- - - - - - -

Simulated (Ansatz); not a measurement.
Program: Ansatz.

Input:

- - - - - - -

Activity:
Restate the listing word for word, but only from its first line through the line with "Program: Ansatz.", keeping both end lines.

Answer section:
Simulated (Ansatz); not a measurement.
Program: Ansatz.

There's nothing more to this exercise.